### MATERIAL SHOWN
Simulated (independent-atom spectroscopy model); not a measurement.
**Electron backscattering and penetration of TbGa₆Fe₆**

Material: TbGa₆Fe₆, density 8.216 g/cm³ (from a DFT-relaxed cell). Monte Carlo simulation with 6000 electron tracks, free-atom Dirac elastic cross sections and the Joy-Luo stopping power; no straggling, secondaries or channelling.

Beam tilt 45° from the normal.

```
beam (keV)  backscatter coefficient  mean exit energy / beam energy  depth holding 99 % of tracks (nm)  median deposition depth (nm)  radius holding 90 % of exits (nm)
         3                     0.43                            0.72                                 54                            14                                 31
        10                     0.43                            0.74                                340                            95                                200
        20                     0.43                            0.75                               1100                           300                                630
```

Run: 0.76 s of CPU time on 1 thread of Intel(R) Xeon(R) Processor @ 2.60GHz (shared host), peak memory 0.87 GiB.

### WORK ORDER
Return the full data, every line of it, with nothing altered.

### ANSWER AREA
Simulated (independent-atom spectroscopy model); not a measurement.
**Electron backscattering and penetration of TbGa₆Fe₆**

Material: TbGa₆Fe₆, density 8.216 g/cm³ (from a DFT-relaxed cell). Monte Carlo simulation with 6000 electron tracks, free-atom Dirac elastic cross sections and the Joy-Luo stopping power; no straggling, secondaries or channelling.

Beam tilt 45° from the normal.

```
beam (keV)  backscatter coefficient  mean exit energy / beam energy  depth holding 99 % of tracks (nm)  median deposition depth (nm)  radius holding 90 % of exits (nm)
         3                     0.43                            0.72                                 54                            14                                 31
        10                     0.43                            0.74                                340                            95                                200
        20                     0.43                            0.75                               1100                           300                                630
```

Run: 0.76 s of CPU time on 1 thread of Intel(R) Xeon(R) Processor @ 2.60GHz (shared host), peak memory 0.87 GiB.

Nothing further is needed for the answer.